Brief: From the first line through the one containing "## (14) Single", restate the listing word for word, and give no other lines.

==== Data for review
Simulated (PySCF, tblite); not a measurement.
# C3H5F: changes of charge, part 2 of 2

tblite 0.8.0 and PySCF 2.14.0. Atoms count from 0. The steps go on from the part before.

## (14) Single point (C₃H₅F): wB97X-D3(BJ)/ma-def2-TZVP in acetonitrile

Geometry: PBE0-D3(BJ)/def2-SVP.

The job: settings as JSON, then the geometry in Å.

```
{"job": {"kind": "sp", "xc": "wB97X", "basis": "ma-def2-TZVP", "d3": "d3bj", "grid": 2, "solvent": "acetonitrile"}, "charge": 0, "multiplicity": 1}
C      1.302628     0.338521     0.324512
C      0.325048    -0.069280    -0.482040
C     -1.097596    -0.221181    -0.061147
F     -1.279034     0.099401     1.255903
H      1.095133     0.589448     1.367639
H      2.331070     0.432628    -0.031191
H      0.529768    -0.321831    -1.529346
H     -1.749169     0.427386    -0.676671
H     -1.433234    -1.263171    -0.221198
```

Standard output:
========

Answer space:
Simulated (PySCF, tblite); not a measurement.
# C3H5F: changes of charge, part 2 of 2

tblite 0.8.0 and PySCF 2.14.0. Atoms count from 0. The steps go on from the part before.

## (14) Single point (C₃H₅F): wB97X-D3(BJ)/ma-def2-TZVP in acetonitrile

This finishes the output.